**Exercise:** Without skipping anything, transcribe the listing that follows.

**Available data:**
....................

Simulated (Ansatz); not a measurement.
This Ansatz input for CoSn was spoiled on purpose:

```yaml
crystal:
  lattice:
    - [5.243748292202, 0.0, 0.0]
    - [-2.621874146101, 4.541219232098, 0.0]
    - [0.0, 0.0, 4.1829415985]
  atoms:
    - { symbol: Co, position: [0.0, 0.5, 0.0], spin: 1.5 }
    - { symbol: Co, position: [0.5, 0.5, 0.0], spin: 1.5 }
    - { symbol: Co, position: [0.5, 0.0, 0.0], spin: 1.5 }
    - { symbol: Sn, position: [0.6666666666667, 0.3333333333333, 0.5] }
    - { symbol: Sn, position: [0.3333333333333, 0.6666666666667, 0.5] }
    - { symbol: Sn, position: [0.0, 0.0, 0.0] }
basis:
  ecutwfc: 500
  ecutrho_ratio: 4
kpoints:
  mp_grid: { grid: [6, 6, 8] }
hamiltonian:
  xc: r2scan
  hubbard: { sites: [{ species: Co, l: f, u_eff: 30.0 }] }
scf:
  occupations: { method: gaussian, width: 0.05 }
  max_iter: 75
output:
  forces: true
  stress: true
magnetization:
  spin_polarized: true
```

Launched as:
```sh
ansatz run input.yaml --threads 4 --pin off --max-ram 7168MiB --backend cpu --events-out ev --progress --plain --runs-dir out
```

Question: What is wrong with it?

....................

**Reply:**
Simulated (Ansatz); not a measurement.
This Ansatz input for CoSn was spoiled on purpose:

```yaml
crystal:
  lattice:
    - [5.243748292202, 0.0, 0.0]
    - [-2.621874146101, 4.541219232098, 0.0]
    - [0.0, 0.0, 4.1829415985]
  atoms:
    - { symbol: Co, position: [0.0, 0.5, 0.0], spin: 1.5 }
    - { symbol: Co, position: [0.5, 0.5, 0.0], spin: 1.5 }
    - { symbol: Co, position: [0.5, 0.0, 0.0], spin: 1.5 }
    - { symbol: Sn, position: [0.6666666666667, 0.3333333333333, 0.5] }
    - { symbol: Sn, position: [0.3333333333333, 0.6666666666667, 0.5] }
    - { symbol: Sn, position: [0.0, 0.0, 0.0] }
basis:
  ecutwfc: 500
  ecutrho_ratio: 4
kpoints:
  mp_grid: { grid: [6, 6, 8] }
hamiltonian:
  xc: r2scan
  hubbard: { sites: [{ species: Co, l: f, u_eff: 30.0 }] }
scf:
  occupations: { method: gaussian, width: 0.05 }
  max_iter: 75
output:
  forces: true
  stress: true
magnetization:
  spin_polarized: true
```

Launched as:
```sh
ansatz run input.yaml --threads 4 --pin off --max-ram 7168MiB --backend cpu --events-out ev --progress --plain --runs-dir out
```

Question: What is wrong with it?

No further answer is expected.